** WORK ORDER **
The line with "Computed with Ansatz", the line with "Q: Read the history and describe the run.", and all lines between them in the material below: return these exactly, and no others.

** GIVEN DATA **
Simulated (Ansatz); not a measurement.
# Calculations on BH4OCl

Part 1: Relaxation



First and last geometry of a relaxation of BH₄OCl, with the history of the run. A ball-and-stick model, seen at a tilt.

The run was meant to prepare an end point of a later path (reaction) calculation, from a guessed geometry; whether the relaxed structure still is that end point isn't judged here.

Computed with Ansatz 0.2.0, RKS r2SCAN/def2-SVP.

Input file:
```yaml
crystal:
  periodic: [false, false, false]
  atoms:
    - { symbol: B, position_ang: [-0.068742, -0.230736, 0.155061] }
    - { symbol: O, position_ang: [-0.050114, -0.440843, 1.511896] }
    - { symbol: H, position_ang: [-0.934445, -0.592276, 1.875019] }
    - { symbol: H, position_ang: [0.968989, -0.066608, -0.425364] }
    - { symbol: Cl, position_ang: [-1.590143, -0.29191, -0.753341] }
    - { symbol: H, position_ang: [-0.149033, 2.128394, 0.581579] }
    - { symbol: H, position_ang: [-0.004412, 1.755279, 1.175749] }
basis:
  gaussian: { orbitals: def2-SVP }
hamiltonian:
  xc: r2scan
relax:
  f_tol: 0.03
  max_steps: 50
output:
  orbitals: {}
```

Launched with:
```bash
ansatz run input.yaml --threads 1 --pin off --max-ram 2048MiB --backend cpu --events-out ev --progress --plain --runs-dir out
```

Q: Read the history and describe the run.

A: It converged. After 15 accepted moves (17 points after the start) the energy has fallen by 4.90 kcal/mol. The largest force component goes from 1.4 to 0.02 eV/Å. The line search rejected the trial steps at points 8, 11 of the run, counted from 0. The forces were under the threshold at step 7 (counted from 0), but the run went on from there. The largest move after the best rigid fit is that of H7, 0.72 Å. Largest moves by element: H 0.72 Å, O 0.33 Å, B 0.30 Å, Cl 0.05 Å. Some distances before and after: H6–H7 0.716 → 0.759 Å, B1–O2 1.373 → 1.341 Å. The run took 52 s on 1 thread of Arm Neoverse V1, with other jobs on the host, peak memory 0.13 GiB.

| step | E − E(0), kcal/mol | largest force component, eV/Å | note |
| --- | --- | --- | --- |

** EXERCISE SOLUTION **
Computed with Ansatz 0.2.0, RKS r2SCAN/def2-SVP.

Input file:
```yaml
crystal:
  periodic: [false, false, false]
  atoms:
    - { symbol: B, position_ang: [-0.068742, -0.230736, 0.155061] }
    - { symbol: O, position_ang: [-0.050114, -0.440843, 1.511896] }
    - { symbol: H, position_ang: [-0.934445, -0.592276, 1.875019] }
    - { symbol: H, position_ang: [0.968989, -0.066608, -0.425364] }
    - { symbol: Cl, position_ang: [-1.590143, -0.29191, -0.753341] }
    - { symbol: H, position_ang: [-0.149033, 2.128394, 0.581579] }
    - { symbol: H, position_ang: [-0.004412, 1.755279, 1.175749] }
basis:
  gaussian: { orbitals: def2-SVP }
hamiltonian:
  xc: r2scan
relax:
  f_tol: 0.03
  max_steps: 50
output:
  orbitals: {}
```

Launched with:
```bash
ansatz run input.yaml --threads 1 --pin off --max-ram 2048MiB --backend cpu --events-out ev --progress --plain --runs-dir out
```

Q: Read the history and describe the run.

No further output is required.